Extracted data =>
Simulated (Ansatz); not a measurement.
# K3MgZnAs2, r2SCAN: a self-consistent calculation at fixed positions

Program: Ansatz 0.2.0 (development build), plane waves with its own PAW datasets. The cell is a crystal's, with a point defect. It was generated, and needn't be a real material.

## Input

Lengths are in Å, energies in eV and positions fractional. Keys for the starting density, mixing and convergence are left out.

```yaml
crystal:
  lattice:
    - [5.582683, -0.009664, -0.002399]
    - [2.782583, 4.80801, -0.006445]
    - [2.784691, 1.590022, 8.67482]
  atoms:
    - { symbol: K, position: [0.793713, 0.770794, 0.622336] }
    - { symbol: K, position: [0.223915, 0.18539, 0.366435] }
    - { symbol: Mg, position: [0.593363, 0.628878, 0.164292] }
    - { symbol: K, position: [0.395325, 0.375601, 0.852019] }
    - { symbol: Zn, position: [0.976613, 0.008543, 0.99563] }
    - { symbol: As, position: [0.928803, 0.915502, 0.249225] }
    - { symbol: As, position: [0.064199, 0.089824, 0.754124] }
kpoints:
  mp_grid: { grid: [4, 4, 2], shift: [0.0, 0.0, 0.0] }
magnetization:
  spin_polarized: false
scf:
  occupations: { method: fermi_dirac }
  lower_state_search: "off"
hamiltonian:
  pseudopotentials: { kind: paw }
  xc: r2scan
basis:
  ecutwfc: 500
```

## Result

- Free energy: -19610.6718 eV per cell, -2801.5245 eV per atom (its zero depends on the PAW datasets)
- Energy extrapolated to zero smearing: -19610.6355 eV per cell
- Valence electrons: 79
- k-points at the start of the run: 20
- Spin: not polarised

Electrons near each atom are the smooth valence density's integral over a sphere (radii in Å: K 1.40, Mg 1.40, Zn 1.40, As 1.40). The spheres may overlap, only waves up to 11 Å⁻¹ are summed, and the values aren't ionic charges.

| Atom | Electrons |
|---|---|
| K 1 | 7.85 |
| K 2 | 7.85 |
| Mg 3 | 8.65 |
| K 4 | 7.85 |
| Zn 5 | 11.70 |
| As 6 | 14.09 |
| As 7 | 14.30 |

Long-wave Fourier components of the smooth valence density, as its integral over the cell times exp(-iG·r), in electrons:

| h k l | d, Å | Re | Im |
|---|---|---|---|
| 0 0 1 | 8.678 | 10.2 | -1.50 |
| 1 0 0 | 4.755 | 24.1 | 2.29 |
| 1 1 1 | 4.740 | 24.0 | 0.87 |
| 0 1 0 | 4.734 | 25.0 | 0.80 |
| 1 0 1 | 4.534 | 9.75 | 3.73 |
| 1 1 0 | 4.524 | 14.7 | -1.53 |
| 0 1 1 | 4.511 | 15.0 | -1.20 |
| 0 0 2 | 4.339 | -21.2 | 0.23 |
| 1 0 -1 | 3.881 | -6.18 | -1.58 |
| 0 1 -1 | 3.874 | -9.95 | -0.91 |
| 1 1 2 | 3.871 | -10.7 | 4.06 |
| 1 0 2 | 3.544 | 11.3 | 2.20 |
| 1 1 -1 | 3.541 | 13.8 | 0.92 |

Exercise => Begin with the line that has "10.2 | -1.50 |" in the listing above and end after the line that has "15.0 | -1.20 |"; output those lines exactly.

Problem solution =>
| 0 0 1 | 8.678 | 10.2 | -1.50 |
| 1 0 0 | 4.755 | 24.1 | 2.29 |
| 1 1 1 | 4.740 | 24.0 | 0.87 |
| 0 1 0 | 4.734 | 25.0 | 0.80 |
| 1 0 1 | 4.534 | 9.75 | 3.73 |
| 1 1 0 | 4.524 | 14.7 | -1.53 |
| 0 1 1 | 4.511 | 15.0 | -1.20 |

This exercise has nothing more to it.